• **ACTION ITEM**
What you return must match the listing below word for word.

• **DATASET**
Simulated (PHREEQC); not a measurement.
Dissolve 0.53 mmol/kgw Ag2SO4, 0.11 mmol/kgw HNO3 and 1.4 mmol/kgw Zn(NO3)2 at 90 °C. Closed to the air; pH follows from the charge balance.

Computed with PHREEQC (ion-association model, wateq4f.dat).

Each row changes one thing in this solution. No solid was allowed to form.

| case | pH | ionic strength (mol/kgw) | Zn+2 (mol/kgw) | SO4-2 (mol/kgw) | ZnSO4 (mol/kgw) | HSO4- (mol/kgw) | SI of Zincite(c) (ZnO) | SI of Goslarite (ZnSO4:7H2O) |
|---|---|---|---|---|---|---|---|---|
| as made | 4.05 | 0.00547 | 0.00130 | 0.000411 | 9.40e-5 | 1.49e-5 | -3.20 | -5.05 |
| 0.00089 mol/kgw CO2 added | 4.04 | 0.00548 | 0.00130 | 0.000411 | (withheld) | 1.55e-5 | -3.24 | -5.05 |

• **EXPECTED ANSWER**
Simulated (PHREEQC); not a measurement.
Dissolve 0.53 mmol/kgw Ag2SO4, 0.11 mmol/kgw HNO3 and 1.4 mmol/kgw Zn(NO3)2 at 90 °C. Closed to the air; pH follows from the charge balance.

Computed with PHREEQC (ion-association model, wateq4f.dat).

Each row changes one thing in this solution. No solid was allowed to form.

| case | pH | ionic strength (mol/kgw) | Zn+2 (mol/kgw) | SO4-2 (mol/kgw) | ZnSO4 (mol/kgw) | HSO4- (mol/kgw) | SI of Zincite(c) (ZnO) | SI of Goslarite (ZnSO4:7H2O) |
|---|---|---|---|---|---|---|---|---|
| as made | 4.05 | 0.00547 | 0.00130 | 0.000411 | 9.40e-5 | 1.49e-5 | -3.20 | -5.05 |
| 0.00089 mol/kgw CO2 added | 4.04 | 0.00548 | 0.00130 | 0.000411 | (withheld) | 1.55e-5 | -3.24 | -5.05 |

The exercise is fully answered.